*** Opening of Information ***
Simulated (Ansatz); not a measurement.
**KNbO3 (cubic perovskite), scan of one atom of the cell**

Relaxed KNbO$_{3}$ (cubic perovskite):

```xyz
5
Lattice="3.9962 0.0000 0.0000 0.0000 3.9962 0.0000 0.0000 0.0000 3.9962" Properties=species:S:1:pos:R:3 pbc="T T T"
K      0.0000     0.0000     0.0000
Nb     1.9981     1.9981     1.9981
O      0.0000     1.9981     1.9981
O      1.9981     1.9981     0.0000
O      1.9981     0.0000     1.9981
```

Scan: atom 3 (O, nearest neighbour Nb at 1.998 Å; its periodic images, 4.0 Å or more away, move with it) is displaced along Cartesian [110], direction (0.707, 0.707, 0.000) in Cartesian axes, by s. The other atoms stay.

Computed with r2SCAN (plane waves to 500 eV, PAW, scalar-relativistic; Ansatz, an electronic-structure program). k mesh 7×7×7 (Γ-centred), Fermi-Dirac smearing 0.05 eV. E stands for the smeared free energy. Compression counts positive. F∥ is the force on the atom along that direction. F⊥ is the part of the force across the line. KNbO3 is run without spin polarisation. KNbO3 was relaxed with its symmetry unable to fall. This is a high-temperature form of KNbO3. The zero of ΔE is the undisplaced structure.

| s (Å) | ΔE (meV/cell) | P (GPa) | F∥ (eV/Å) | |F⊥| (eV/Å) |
*** Close of Information ***

» Assignment: Copy out the entries in full, exactly as they appear.

» Exercise output:
Simulated (Ansatz); not a measurement.
**KNbO3 (cubic perovskite), scan of one atom of the cell**

Relaxed KNbO$_{3}$ (cubic perovskite):

```xyz
5
Lattice="3.9962 0.0000 0.0000 0.0000 3.9962 0.0000 0.0000 0.0000 3.9962" Properties=species:S:1:pos:R:3 pbc="T T T"
K      0.0000     0.0000     0.0000
Nb     1.9981     1.9981     1.9981
O      0.0000     1.9981     1.9981
O      1.9981     1.9981     0.0000
O      1.9981     0.0000     1.9981
```

Scan: atom 3 (O, nearest neighbour Nb at 1.998 Å; its periodic images, 4.0 Å or more away, move with it) is displaced along Cartesian [110], direction (0.707, 0.707, 0.000) in Cartesian axes, by s. The other atoms stay.

Computed with r2SCAN (plane waves to 500 eV, PAW, scalar-relativistic; Ansatz, an electronic-structure program). k mesh 7×7×7 (Γ-centred), Fermi-Dirac smearing 0.05 eV. E stands for the smeared free energy. Compression counts positive. F∥ is the force on the atom along that direction. F⊥ is the part of the force across the line. KNbO3 is run without spin polarisation. KNbO3 was relaxed with its symmetry unable to fall. This is a high-temperature form of KNbO3. The zero of ΔE is the undisplaced structure.

| s (Å) | ΔE (meV/cell) | P (GPa) | F∥ (eV/Å) | |F⊥| (eV/Å) |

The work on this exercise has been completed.